Dataset
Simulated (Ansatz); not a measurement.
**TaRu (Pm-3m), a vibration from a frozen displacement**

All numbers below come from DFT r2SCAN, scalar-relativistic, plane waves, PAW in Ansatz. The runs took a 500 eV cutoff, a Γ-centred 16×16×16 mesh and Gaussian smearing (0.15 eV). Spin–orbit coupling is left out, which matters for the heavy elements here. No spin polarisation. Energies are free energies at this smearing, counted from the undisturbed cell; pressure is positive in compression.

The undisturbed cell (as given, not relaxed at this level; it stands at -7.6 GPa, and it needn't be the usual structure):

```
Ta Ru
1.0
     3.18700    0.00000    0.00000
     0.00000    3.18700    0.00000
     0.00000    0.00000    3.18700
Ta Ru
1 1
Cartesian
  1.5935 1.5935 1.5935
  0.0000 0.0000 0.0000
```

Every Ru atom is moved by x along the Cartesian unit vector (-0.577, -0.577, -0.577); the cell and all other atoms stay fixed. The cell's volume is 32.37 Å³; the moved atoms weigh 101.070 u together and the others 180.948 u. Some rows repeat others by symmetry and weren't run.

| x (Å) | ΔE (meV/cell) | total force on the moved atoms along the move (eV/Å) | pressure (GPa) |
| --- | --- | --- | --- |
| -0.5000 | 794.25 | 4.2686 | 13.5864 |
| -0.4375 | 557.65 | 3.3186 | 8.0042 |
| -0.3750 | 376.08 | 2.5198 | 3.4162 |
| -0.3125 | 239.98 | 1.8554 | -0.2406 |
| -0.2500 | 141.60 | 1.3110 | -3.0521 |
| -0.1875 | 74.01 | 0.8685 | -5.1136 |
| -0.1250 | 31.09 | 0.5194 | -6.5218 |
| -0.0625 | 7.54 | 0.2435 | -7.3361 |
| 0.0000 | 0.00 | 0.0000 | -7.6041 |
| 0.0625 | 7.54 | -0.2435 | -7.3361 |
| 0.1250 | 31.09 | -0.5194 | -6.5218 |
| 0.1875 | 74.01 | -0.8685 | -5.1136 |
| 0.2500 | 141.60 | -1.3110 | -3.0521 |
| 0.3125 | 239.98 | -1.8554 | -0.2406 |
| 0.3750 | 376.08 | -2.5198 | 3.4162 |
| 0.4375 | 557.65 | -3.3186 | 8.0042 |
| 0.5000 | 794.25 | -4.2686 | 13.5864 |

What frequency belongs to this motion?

Assignment
Please output exactly the lines between the one holding "Every Ru atom" and the one holding "7.54 | 0.2435 | -7.3361 |" in the records above, inclusive, and nothing more.

Exercise response
Every Ru atom is moved by x along the Cartesian unit vector (-0.577, -0.577, -0.577); the cell and all other atoms stay fixed. The cell's volume is 32.37 Å³; the moved atoms weigh 101.070 u together and the others 180.948 u. Some rows repeat others by symmetry and weren't run.

| x (Å) | ΔE (meV/cell) | total force on the moved atoms along the move (eV/Å) | pressure (GPa) |
| --- | --- | --- | --- |
| -0.5000 | 794.25 | 4.2686 | 13.5864 |
| -0.4375 | 557.65 | 3.3186 | 8.0042 |
| -0.3750 | 376.08 | 2.5198 | 3.4162 |
| -0.3125 | 239.98 | 1.8554 | -0.2406 |
| -0.2500 | 141.60 | 1.3110 | -3.0521 |
| -0.1875 | 74.01 | 0.8685 | -5.1136 |
| -0.1250 | 31.09 | 0.5194 | -6.5218 |
| -0.0625 | 7.54 | 0.2435 | -7.3361 |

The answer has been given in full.